Data section:
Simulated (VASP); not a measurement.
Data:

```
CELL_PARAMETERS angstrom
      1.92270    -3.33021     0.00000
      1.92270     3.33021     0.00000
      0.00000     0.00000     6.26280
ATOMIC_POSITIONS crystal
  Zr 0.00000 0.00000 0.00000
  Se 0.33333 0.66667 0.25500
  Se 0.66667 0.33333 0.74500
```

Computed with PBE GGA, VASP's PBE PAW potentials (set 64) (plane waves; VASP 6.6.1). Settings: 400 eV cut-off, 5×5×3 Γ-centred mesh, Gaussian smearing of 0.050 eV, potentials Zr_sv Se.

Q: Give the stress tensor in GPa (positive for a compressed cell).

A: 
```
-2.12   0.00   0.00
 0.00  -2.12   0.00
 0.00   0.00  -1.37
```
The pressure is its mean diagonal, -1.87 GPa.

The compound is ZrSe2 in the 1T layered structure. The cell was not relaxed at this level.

Requirement: Repeat, word for word, every line above.

Written response:
Simulated (VASP); not a measurement.
Data:

```
CELL_PARAMETERS angstrom
      1.92270    -3.33021     0.00000
      1.92270     3.33021     0.00000
      0.00000     0.00000     6.26280
ATOMIC_POSITIONS crystal
  Zr 0.00000 0.00000 0.00000
  Se 0.33333 0.66667 0.25500
  Se 0.66667 0.33333 0.74500
```

Computed with PBE GGA, VASP's PBE PAW potentials (set 64) (plane waves; VASP 6.6.1). Settings: 400 eV cut-off, 5×5×3 Γ-centred mesh, Gaussian smearing of 0.050 eV, potentials Zr_sv Se.

Q: Give the stress tensor in GPa (positive for a compressed cell).

A: 
```
-2.12   0.00   0.00
 0.00  -2.12   0.00
 0.00   0.00  -1.37
```
The pressure is its mean diagonal, -1.87 GPa.

The compound is ZrSe2 in the 1T layered structure. The cell was not relaxed at this level.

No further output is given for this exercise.